Exercise: Return verbatim every line from the first line of the data below to the line that contains "3 | 18.09 |", inclusive, and no further.

Extracted entries:
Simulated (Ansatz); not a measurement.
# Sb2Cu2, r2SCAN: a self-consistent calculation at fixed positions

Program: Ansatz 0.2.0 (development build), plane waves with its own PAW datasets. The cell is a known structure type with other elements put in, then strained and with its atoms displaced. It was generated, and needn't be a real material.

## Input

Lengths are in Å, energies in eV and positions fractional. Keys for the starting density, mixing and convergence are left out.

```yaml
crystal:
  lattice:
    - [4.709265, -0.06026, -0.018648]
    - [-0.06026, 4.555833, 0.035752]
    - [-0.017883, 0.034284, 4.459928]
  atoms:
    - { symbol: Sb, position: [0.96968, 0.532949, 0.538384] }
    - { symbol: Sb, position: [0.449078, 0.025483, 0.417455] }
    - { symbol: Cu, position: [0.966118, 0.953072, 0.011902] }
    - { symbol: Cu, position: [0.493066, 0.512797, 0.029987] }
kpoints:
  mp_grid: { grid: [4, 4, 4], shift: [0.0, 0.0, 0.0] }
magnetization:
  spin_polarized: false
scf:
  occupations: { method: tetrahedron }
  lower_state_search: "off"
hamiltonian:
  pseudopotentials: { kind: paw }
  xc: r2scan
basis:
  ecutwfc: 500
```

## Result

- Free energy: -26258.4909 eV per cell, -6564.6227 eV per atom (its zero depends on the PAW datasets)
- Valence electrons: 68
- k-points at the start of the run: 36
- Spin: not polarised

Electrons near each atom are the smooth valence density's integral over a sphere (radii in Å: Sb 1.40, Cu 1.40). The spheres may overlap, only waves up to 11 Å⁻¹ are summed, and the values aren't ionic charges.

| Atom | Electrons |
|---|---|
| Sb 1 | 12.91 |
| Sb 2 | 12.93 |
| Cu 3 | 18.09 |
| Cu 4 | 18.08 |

Answer section:
Simulated (Ansatz); not a measurement.
# Sb2Cu2, r2SCAN: a self-consistent calculation at fixed positions

Program: Ansatz 0.2.0 (development build), plane waves with its own PAW datasets. The cell is a known structure type with other elements put in, then strained and with its atoms displaced. It was generated, and needn't be a real material.

## Input

Lengths are in Å, energies in eV and positions fractional. Keys for the starting density, mixing and convergence are left out.

```yaml
crystal:
  lattice:
    - [4.709265, -0.06026, -0.018648]
    - [-0.06026, 4.555833, 0.035752]
    - [-0.017883, 0.034284, 4.459928]
  atoms:
    - { symbol: Sb, position: [0.96968, 0.532949, 0.538384] }
    - { symbol: Sb, position: [0.449078, 0.025483, 0.417455] }
    - { symbol: Cu, position: [0.966118, 0.953072, 0.011902] }
    - { symbol: Cu, position: [0.493066, 0.512797, 0.029987] }
kpoints:
  mp_grid: { grid: [4, 4, 4], shift: [0.0, 0.0, 0.0] }
magnetization:
  spin_polarized: false
scf:
  occupations: { method: tetrahedron }
  lower_state_search: "off"
hamiltonian:
  pseudopotentials: { kind: paw }
  xc: r2scan
basis:
  ecutwfc: 500
```

## Result

- Free energy: -26258.4909 eV per cell, -6564.6227 eV per atom (its zero depends on the PAW datasets)
- Valence electrons: 68
- k-points at the start of the run: 36
- Spin: not polarised

Electrons near each atom are the smooth valence density's integral over a sphere (radii in Å: Sb 1.40, Cu 1.40). The spheres may overlap, only waves up to 11 Å⁻¹ are summed, and the values aren't ionic charges.

| Atom | Electrons |
|---|---|
| Sb 1 | 12.91 |
| Sb 2 | 12.93 |
| Cu 3 | 18.09 |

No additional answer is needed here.